Information:
★ ★ ★ ★ ★ ★ ★

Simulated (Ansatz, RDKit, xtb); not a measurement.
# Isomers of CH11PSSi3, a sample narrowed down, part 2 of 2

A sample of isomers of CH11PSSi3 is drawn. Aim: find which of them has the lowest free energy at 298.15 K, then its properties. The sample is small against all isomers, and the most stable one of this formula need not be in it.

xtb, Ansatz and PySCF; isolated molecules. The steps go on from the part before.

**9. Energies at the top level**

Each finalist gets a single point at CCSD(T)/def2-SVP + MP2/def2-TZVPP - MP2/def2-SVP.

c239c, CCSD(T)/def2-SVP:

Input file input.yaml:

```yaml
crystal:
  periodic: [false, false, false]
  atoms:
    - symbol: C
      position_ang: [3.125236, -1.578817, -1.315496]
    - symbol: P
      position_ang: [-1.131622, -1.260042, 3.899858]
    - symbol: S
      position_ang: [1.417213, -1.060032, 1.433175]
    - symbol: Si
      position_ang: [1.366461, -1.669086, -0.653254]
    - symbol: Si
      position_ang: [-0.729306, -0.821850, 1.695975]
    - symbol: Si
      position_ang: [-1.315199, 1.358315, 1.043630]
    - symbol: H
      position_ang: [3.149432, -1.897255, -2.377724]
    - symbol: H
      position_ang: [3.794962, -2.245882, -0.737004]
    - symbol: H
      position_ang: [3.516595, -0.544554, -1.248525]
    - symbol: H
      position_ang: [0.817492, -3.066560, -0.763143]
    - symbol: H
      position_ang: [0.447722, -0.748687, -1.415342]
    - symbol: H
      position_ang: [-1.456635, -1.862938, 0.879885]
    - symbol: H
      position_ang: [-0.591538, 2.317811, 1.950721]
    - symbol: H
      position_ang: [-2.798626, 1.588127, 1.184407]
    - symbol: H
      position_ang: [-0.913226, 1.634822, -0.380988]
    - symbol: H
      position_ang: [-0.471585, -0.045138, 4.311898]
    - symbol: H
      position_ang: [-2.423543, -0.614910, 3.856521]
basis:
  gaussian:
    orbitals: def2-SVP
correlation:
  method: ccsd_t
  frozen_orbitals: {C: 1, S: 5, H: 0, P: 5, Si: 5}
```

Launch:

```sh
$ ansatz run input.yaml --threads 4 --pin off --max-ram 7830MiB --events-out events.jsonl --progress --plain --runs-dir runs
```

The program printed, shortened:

★ ★ ★ ★ ★ ★ ★

Work instruction: Copy exactly the opening line of the material, the line bearing "# Isomers of", and every line between them. Include nothing else.

Your solution:
Simulated (Ansatz, RDKit, xtb); not a measurement.
# Isomers of CH11PSSi3, a sample narrowed down, part 2 of 2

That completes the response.